**Task item:** Give again only those lines from the start of the entries through the line holding "SbH2Cl + C2H3Br3**", leaving them as they are.

++++++++

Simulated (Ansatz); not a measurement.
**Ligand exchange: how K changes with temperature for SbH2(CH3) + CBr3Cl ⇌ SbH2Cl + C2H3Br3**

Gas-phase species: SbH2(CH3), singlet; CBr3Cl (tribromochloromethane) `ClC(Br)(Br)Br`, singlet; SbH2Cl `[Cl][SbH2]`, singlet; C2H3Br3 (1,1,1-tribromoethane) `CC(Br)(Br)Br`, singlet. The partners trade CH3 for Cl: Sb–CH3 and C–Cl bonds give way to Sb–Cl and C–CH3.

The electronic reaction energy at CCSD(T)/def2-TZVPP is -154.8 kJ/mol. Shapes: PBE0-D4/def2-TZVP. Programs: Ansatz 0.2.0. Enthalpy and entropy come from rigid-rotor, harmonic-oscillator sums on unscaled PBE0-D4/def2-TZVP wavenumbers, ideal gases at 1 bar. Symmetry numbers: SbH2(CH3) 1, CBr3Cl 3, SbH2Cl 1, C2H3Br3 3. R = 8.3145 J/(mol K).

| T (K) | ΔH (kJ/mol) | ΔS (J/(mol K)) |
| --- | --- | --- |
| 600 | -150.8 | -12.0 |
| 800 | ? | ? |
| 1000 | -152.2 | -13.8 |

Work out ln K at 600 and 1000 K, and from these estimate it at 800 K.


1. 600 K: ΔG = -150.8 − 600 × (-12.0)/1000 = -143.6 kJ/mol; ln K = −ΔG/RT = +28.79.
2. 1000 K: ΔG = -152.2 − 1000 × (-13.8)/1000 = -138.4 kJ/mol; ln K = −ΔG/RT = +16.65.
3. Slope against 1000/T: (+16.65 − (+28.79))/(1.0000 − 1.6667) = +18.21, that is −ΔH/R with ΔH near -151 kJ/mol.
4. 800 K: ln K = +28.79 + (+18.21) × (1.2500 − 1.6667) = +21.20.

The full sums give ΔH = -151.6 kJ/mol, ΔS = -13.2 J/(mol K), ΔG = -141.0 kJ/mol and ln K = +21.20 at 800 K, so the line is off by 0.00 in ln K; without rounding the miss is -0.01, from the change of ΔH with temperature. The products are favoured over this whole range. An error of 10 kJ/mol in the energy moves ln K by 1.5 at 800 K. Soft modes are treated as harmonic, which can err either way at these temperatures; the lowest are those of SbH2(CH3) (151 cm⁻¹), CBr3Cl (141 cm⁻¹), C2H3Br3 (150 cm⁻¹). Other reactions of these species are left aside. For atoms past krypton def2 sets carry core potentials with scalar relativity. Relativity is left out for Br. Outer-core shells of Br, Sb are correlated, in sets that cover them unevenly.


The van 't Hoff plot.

++++++++

**Exercise response:**
Simulated (Ansatz); not a measurement.
**Ligand exchange: how K changes with temperature for SbH2(CH3) + CBr3Cl ⇌ SbH2Cl + C2H3Br3**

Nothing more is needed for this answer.